ACTIVITY.
Reproduce the opening lines of the records exactly, up to and including the line in which "Program: Ansatz 0.2.0." occurs.

'''

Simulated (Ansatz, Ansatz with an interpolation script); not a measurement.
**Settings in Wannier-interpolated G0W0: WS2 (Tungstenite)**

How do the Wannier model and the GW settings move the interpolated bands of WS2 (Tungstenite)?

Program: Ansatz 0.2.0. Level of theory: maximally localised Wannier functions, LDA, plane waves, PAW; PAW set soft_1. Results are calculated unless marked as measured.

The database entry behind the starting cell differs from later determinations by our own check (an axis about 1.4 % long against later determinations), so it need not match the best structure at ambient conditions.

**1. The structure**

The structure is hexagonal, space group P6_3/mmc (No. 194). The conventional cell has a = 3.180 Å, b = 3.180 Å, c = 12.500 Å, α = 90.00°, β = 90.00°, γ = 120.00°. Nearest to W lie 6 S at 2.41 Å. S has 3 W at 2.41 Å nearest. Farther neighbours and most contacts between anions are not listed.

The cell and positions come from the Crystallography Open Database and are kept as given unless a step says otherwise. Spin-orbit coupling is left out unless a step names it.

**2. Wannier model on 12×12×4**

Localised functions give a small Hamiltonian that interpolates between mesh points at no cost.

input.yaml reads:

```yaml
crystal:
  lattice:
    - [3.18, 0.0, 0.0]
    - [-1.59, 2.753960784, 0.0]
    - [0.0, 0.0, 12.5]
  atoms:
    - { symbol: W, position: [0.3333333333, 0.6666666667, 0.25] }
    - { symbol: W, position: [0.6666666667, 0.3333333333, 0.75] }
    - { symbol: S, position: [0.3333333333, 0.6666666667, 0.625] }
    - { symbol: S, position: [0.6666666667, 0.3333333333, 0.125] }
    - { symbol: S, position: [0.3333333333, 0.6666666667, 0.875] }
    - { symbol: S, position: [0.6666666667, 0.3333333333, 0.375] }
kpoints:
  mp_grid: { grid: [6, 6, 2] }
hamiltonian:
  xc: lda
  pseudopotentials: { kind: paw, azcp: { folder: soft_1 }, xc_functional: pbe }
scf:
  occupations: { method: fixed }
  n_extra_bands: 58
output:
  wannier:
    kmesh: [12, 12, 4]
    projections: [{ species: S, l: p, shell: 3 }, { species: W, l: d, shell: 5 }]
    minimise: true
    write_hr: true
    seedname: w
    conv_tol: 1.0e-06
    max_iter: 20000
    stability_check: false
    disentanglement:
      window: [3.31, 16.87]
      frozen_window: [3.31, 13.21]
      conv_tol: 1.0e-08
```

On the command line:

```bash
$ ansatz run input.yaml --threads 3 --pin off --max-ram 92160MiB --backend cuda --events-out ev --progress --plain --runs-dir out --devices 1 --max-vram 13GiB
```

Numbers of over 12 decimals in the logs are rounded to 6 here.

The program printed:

'''

EXERCISE ANSWER.
Simulated (Ansatz, Ansatz with an interpolation script); not a measurement.
**Settings in Wannier-interpolated G0W0: WS2 (Tungstenite)**

How do the Wannier model and the GW settings move the interpolated bands of WS2 (Tungstenite)?

Program: Ansatz 0.2.0. Level of theory: maximally localised Wannier functions, LDA, plane waves, PAW; PAW set soft_1. Results are calculated unless marked as measured.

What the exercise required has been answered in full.